## ASSIGNED TASK
Reproduce the lines of the listing exactly, beginning at the top, until the line with "- Total spin moment of the cell: about 5.2 μB" has been reproduced too.

───── EXERCISE DATA

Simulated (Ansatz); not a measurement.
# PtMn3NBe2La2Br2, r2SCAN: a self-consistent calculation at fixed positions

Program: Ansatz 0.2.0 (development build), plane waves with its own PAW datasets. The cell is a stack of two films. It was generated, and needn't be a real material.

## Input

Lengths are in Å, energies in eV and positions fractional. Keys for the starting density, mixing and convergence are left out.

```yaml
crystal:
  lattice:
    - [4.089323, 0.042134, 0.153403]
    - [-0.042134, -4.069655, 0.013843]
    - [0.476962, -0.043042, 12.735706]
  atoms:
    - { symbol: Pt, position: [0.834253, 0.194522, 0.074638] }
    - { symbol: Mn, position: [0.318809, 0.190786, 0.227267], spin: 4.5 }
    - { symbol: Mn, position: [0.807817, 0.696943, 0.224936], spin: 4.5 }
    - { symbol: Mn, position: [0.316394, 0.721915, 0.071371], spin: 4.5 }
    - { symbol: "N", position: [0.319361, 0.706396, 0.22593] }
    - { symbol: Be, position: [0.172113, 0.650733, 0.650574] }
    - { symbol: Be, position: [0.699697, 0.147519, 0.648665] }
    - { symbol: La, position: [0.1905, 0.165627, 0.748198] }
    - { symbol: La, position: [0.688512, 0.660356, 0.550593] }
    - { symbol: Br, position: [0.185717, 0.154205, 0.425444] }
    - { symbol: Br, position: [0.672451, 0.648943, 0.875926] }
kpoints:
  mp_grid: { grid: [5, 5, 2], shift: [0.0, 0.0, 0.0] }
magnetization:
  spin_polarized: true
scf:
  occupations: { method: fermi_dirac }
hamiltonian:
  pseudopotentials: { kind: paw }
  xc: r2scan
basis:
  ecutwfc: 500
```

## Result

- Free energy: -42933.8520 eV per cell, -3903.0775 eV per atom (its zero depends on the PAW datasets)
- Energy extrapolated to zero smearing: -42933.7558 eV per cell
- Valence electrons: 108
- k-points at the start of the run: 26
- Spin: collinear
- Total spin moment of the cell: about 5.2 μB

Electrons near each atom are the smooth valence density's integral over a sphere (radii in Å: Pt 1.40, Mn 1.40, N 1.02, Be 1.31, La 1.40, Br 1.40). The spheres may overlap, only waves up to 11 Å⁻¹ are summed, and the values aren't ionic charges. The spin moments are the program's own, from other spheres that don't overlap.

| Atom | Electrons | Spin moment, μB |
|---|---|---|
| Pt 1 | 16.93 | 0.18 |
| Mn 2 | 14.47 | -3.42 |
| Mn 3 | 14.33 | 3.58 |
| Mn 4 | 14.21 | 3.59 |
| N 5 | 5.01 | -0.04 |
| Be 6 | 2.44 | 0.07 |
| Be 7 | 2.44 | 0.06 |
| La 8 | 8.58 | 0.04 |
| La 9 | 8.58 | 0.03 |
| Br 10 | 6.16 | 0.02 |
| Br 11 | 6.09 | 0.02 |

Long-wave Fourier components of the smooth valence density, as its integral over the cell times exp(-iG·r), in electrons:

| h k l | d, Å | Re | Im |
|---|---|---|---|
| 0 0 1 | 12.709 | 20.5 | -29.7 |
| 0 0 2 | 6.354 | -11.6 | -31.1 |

──────────

## RESPONSE AREA
Simulated (Ansatz); not a measurement.
# PtMn3NBe2La2Br2, r2SCAN: a self-consistent calculation at fixed positions

Program: Ansatz 0.2.0 (development build), plane waves with its own PAW datasets. The cell is a stack of two films. It was generated, and needn't be a real material.

## Input

Lengths are in Å, energies in eV and positions fractional. Keys for the starting density, mixing and convergence are left out.

```yaml
crystal:
  lattice:
    - [4.089323, 0.042134, 0.153403]
    - [-0.042134, -4.069655, 0.013843]
    - [0.476962, -0.043042, 12.735706]
  atoms:
    - { symbol: Pt, position: [0.834253, 0.194522, 0.074638] }
    - { symbol: Mn, position: [0.318809, 0.190786, 0.227267], spin: 4.5 }
    - { symbol: Mn, position: [0.807817, 0.696943, 0.224936], spin: 4.5 }
    - { symbol: Mn, position: [0.316394, 0.721915, 0.071371], spin: 4.5 }
    - { symbol: "N", position: [0.319361, 0.706396, 0.22593] }
    - { symbol: Be, position: [0.172113, 0.650733, 0.650574] }
    - { symbol: Be, position: [0.699697, 0.147519, 0.648665] }
    - { symbol: La, position: [0.1905, 0.165627, 0.748198] }
    - { symbol: La, position: [0.688512, 0.660356, 0.550593] }
    - { symbol: Br, position: [0.185717, 0.154205, 0.425444] }
    - { symbol: Br, position: [0.672451, 0.648943, 0.875926] }
kpoints:
  mp_grid: { grid: [5, 5, 2], shift: [0.0, 0.0, 0.0] }
magnetization:
  spin_polarized: true
scf:
  occupations: { method: fermi_dirac }
hamiltonian:
  pseudopotentials: { kind: paw }
  xc: r2scan
basis:
  ecutwfc: 500
```

## Result

- Free energy: -42933.8520 eV per cell, -3903.0775 eV per atom (its zero depends on the PAW datasets)
- Energy extrapolated to zero smearing: -42933.7558 eV per cell
- Valence electrons: 108
- k-points at the start of the run: 26
- Spin: collinear
- Total spin moment of the cell: about 5.2 μB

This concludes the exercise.